Requirement: Every record below must be set down again exactly as given.

Entries provided:
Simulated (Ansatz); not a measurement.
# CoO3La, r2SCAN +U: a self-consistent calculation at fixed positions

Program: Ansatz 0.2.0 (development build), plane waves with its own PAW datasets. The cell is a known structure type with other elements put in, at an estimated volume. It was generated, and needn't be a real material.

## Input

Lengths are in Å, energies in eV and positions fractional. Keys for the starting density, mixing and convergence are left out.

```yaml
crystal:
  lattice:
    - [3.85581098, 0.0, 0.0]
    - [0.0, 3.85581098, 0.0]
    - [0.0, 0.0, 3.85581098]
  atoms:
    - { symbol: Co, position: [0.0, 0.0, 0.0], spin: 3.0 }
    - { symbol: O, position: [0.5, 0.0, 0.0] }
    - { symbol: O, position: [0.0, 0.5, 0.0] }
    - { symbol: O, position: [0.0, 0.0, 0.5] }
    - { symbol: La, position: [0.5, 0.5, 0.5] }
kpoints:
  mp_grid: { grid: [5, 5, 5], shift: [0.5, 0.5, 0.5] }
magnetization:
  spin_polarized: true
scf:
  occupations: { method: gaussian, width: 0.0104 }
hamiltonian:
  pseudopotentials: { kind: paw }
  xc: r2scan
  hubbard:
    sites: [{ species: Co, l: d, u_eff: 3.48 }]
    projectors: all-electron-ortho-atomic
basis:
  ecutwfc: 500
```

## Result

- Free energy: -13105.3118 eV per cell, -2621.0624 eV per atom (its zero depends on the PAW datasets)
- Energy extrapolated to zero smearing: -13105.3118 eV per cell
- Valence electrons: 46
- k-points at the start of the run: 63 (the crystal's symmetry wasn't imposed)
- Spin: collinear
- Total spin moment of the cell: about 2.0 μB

Written response:
Simulated (Ansatz); not a measurement.
# CoO3La, r2SCAN +U: a self-consistent calculation at fixed positions

Program: Ansatz 0.2.0 (development build), plane waves with its own PAW datasets. The cell is a known structure type with other elements put in, at an estimated volume. It was generated, and needn't be a real material.

## Input

Lengths are in Å, energies in eV and positions fractional. Keys for the starting density, mixing and convergence are left out.

```yaml
crystal:
  lattice:
    - [3.85581098, 0.0, 0.0]
    - [0.0, 3.85581098, 0.0]
    - [0.0, 0.0, 3.85581098]
  atoms:
    - { symbol: Co, position: [0.0, 0.0, 0.0], spin: 3.0 }
    - { symbol: O, position: [0.5, 0.0, 0.0] }
    - { symbol: O, position: [0.0, 0.5, 0.0] }
    - { symbol: O, position: [0.0, 0.0, 0.5] }
    - { symbol: La, position: [0.5, 0.5, 0.5] }
kpoints:
  mp_grid: { grid: [5, 5, 5], shift: [0.5, 0.5, 0.5] }
magnetization:
  spin_polarized: true
scf:
  occupations: { method: gaussian, width: 0.0104 }
hamiltonian:
  pseudopotentials: { kind: paw }
  xc: r2scan
  hubbard:
    sites: [{ species: Co, l: d, u_eff: 3.48 }]
    projectors: all-electron-ortho-atomic
basis:
  ecutwfc: 500
```

## Result

- Free energy: -13105.3118 eV per cell, -2621.0624 eV per atom (its zero depends on the PAW datasets)
- Energy extrapolated to zero smearing: -13105.3118 eV per cell
- Valence electrons: 46
- k-points at the start of the run: 63 (the crystal's symmetry wasn't imposed)
- Spin: collinear
- Total spin moment of the cell: about 2.0 μB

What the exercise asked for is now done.